** Work task **
Keeping every word the same, return the listing from its first line until the line holding "- k-points at the start of the run: 63" has been returned as well.

(Listed records)
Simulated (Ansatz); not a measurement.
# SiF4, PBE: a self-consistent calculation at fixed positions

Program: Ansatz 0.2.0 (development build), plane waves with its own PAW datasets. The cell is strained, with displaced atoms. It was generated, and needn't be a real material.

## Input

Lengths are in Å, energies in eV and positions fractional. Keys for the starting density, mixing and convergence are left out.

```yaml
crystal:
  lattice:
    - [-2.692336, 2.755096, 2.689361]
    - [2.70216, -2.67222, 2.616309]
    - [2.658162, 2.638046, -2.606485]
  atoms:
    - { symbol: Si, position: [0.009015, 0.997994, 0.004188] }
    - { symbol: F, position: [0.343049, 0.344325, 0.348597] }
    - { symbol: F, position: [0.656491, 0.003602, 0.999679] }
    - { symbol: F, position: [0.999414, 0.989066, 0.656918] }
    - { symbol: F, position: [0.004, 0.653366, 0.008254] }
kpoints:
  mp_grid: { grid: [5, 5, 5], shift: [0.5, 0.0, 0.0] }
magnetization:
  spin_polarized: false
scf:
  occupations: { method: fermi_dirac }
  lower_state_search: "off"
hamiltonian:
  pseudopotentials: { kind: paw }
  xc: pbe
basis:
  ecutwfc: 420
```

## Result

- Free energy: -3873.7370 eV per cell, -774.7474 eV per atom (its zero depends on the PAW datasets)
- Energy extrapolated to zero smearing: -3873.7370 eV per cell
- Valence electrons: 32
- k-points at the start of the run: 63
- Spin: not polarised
(End Listed records)

** Problem solution **
Simulated (Ansatz); not a measurement.
# SiF4, PBE: a self-consistent calculation at fixed positions

Program: Ansatz 0.2.0 (development build), plane waves with its own PAW datasets. The cell is strained, with displaced atoms. It was generated, and needn't be a real material.

## Input

Lengths are in Å, energies in eV and positions fractional. Keys for the starting density, mixing and convergence are left out.

```yaml
crystal:
  lattice:
    - [-2.692336, 2.755096, 2.689361]
    - [2.70216, -2.67222, 2.616309]
    - [2.658162, 2.638046, -2.606485]
  atoms:
    - { symbol: Si, position: [0.009015, 0.997994, 0.004188] }
    - { symbol: F, position: [0.343049, 0.344325, 0.348597] }
    - { symbol: F, position: [0.656491, 0.003602, 0.999679] }
    - { symbol: F, position: [0.999414, 0.989066, 0.656918] }
    - { symbol: F, position: [0.004, 0.653366, 0.008254] }
kpoints:
  mp_grid: { grid: [5, 5, 5], shift: [0.5, 0.0, 0.0] }
magnetization:
  spin_polarized: false
scf:
  occupations: { method: fermi_dirac }
  lower_state_search: "off"
hamiltonian:
  pseudopotentials: { kind: paw }
  xc: pbe
basis:
  ecutwfc: 420
```

## Result

- Free energy: -3873.7370 eV per cell, -774.7474 eV per atom (its zero depends on the PAW datasets)
- Energy extrapolated to zero smearing: -3873.7370 eV per cell
- Valence electrons: 32
- k-points at the start of the run: 63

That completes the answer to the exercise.